## [EXERCISE]
Would you please retype, exactly, the lines of the listing below between the line with "# Adsorption of" and the line with "How much energy", inclusive?

%%

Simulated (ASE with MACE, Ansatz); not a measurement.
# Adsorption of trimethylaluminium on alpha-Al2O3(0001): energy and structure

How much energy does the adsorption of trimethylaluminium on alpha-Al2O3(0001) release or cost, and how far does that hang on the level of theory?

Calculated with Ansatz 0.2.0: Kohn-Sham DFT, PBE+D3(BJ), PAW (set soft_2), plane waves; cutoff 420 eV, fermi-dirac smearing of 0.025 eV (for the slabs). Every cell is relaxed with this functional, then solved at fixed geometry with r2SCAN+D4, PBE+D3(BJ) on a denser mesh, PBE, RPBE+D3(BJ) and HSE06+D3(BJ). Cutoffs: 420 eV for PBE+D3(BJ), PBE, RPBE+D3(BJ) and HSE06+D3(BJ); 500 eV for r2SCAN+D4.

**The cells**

%%

## [TASK RESULT]
# Adsorption of trimethylaluminium on alpha-Al2O3(0001): energy and structure

How much energy does the adsorption of trimethylaluminium on alpha-Al2O3(0001) release or cost, and how far does that hang on the level of theory?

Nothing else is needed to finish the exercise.